────────────────────
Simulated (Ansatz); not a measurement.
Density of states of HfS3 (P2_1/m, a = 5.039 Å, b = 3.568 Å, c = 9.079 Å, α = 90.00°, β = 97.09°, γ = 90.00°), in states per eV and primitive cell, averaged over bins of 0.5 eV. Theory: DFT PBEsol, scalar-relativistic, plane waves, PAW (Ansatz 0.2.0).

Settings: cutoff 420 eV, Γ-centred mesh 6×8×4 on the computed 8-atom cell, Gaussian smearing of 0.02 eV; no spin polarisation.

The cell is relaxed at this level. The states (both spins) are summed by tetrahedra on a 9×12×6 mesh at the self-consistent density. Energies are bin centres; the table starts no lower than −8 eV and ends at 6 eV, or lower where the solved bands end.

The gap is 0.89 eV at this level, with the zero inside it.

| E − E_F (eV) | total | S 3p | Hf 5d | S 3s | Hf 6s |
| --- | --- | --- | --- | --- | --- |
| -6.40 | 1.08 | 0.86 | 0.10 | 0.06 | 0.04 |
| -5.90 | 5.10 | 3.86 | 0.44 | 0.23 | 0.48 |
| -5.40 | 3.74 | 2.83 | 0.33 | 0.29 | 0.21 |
────────────────────

From the first line to the last, return the material exactly.

§ **TASK OUTPUT**
Simulated (Ansatz); not a measurement.
Density of states of HfS3 (P2_1/m, a = 5.039 Å, b = 3.568 Å, c = 9.079 Å, α = 90.00°, β = 97.09°, γ = 90.00°), in states per eV and primitive cell, averaged over bins of 0.5 eV. Theory: DFT PBEsol, scalar-relativistic, plane waves, PAW (Ansatz 0.2.0).

Settings: cutoff 420 eV, Γ-centred mesh 6×8×4 on the computed 8-atom cell, Gaussian smearing of 0.02 eV; no spin polarisation.

The cell is relaxed at this level. The states (both spins) are summed by tetrahedra on a 9×12×6 mesh at the self-consistent density. Energies are bin centres; the table starts no lower than −8 eV and ends at 6 eV, or lower where the solved bands end.

The gap is 0.89 eV at this level, with the zero inside it.

| E − E_F (eV) | total | S 3p | Hf 5d | S 3s | Hf 6s |
| --- | --- | --- | --- | --- | --- |
| -6.40 | 1.08 | 0.86 | 0.10 | 0.06 | 0.04 |
| -5.90 | 5.10 | 3.86 | 0.44 | 0.23 | 0.48 |
| -5.40 | 3.74 | 2.83 | 0.33 | 0.29 | 0.21 |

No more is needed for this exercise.